* ASSIGNED TASK:
Write out exactly the lines of the material below, beginning at the top and ending at the line that contains "P2–H5 | 1.417 | single |".

* EXTRACTED ENTRIES:
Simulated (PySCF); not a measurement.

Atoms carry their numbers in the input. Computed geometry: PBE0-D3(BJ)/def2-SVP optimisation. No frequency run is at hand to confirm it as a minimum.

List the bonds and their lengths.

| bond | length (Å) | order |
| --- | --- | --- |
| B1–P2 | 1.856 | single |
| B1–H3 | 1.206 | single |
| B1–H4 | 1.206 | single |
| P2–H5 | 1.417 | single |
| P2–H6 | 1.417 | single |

* EXPECTED ANSWER:
Simulated (PySCF); not a measurement.

Atoms carry their numbers in the input. Computed geometry: PBE0-D3(BJ)/def2-SVP optimisation. No frequency run is at hand to confirm it as a minimum.

List the bonds and their lengths.

| bond | length (Å) | order |
| --- | --- | --- |
| B1–P2 | 1.856 | single |
| B1–H3 | 1.206 | single |
| B1–H4 | 1.206 | single |
| P2–H5 | 1.417 | single |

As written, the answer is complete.